### WORK REQUEST:
Each line in the records below, from the one that contains "base, lowest first." to the one that contains "plane (+88 meV/atom)", should be reproduced exactly, the first and last included.

### LISTED RECORDS:
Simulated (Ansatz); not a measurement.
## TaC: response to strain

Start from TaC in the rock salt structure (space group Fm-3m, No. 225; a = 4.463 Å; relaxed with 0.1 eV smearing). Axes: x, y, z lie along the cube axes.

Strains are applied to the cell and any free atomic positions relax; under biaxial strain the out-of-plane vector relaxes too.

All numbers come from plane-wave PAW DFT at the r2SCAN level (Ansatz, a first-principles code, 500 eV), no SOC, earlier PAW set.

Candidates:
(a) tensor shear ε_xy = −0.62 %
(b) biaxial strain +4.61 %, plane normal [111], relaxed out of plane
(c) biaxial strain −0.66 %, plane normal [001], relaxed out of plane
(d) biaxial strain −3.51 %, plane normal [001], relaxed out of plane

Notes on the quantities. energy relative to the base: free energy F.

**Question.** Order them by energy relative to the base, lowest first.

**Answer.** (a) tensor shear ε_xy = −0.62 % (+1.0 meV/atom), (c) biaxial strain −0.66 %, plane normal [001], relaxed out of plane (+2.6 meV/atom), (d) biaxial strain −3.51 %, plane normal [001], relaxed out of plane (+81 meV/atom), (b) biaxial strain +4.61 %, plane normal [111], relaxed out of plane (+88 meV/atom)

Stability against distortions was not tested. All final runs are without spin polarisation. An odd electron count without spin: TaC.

### ANSWER SPACE:
**Question.** Order them by energy relative to the base, lowest first.

**Answer.** (a) tensor shear ε_xy = −0.62 % (+1.0 meV/atom), (c) biaxial strain −0.66 %, plane normal [001], relaxed out of plane (+2.6 meV/atom), (d) biaxial strain −3.51 %, plane normal [001], relaxed out of plane (+81 meV/atom), (b) biaxial strain +4.61 %, plane normal [111], relaxed out of plane (+88 meV/atom)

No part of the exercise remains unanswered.